**WORK REQUEST:** Rewrite the full material exactly; no line may be skipped.

**DATA LISTING:**
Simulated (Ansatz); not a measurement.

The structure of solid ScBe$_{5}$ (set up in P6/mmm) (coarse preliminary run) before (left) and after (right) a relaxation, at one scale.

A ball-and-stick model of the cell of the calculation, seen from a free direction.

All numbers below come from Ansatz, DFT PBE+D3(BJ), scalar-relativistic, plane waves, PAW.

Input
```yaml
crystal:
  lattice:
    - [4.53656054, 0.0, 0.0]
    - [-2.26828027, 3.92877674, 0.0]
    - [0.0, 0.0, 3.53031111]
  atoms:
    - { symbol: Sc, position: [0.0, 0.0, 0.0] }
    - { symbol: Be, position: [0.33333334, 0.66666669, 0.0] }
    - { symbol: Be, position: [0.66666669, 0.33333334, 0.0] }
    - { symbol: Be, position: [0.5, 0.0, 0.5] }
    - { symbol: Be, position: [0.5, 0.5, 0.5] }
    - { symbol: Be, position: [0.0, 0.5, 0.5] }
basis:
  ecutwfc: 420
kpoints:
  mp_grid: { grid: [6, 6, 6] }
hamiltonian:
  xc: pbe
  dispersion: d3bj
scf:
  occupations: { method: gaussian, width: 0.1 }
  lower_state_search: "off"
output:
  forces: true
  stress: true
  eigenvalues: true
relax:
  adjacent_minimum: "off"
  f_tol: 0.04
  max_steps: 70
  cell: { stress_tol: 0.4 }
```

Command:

**ANSWER SECTION:**
Simulated (Ansatz); not a measurement.

The structure of solid ScBe$_{5}$ (set up in P6/mmm) (coarse preliminary run) before (left) and after (right) a relaxation, at one scale.

A ball-and-stick model of the cell of the calculation, seen from a free direction.

All numbers below come from Ansatz, DFT PBE+D3(BJ), scalar-relativistic, plane waves, PAW.

Input
```yaml
crystal:
  lattice:
    - [4.53656054, 0.0, 0.0]
    - [-2.26828027, 3.92877674, 0.0]
    - [0.0, 0.0, 3.53031111]
  atoms:
    - { symbol: Sc, position: [0.0, 0.0, 0.0] }
    - { symbol: Be, position: [0.33333334, 0.66666669, 0.0] }
    - { symbol: Be, position: [0.66666669, 0.33333334, 0.0] }
    - { symbol: Be, position: [0.5, 0.0, 0.5] }
    - { symbol: Be, position: [0.5, 0.5, 0.5] }
    - { symbol: Be, position: [0.0, 0.5, 0.5] }
basis:
  ecutwfc: 420
kpoints:
  mp_grid: { grid: [6, 6, 6] }
hamiltonian:
  xc: pbe
  dispersion: d3bj
scf:
  occupations: { method: gaussian, width: 0.1 }
  lower_state_search: "off"
output:
  forces: true
  stress: true
  eigenvalues: true
relax:
  adjacent_minimum: "off"
  f_tol: 0.04
  max_steps: 70
  cell: { stress_tol: 0.4 }
```

Command:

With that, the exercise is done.